Write out the listing below exactly, beginning at its first line and ending with the line that contains "Typed or built".

** Opening EXCERPTED DATA block **

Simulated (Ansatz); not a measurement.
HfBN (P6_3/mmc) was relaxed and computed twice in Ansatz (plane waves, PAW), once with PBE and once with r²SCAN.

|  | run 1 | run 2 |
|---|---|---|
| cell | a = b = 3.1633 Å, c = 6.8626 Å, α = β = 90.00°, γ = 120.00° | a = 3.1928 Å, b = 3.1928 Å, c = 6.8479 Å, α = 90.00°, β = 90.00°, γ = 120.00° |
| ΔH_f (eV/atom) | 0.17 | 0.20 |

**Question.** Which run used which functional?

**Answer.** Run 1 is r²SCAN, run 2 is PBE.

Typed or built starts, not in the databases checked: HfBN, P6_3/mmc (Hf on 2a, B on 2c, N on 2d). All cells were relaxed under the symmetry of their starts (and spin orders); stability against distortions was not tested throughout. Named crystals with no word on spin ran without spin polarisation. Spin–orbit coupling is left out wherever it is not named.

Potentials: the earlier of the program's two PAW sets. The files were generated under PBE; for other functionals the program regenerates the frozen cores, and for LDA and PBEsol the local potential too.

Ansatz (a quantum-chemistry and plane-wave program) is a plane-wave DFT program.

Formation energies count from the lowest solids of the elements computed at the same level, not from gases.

** Closing EXCERPTED DATA block **

• [WRITTEN RESPONSE]:
Simulated (Ansatz); not a measurement.
HfBN (P6_3/mmc) was relaxed and computed twice in Ansatz (plane waves, PAW), once with PBE and once with r²SCAN.

|  | run 1 | run 2 |
|---|---|---|
| cell | a = b = 3.1633 Å, c = 6.8626 Å, α = β = 90.00°, γ = 120.00° | a = 3.1928 Å, b = 3.1928 Å, c = 6.8479 Å, α = 90.00°, β = 90.00°, γ = 120.00° |
| ΔH_f (eV/atom) | 0.17 | 0.20 |

**Question.** Which run used which functional?

**Answer.** Run 1 is r²SCAN, run 2 is PBE.

Typed or built starts, not in the databases checked: HfBN, P6_3/mmc (Hf on 2a, B on 2c, N on 2d). All cells were relaxed under the symmetry of their starts (and spin orders); stability against distortions was not tested throughout. Named crystals with no word on spin ran without spin polarisation. Spin–orbit coupling is left out wherever it is not named.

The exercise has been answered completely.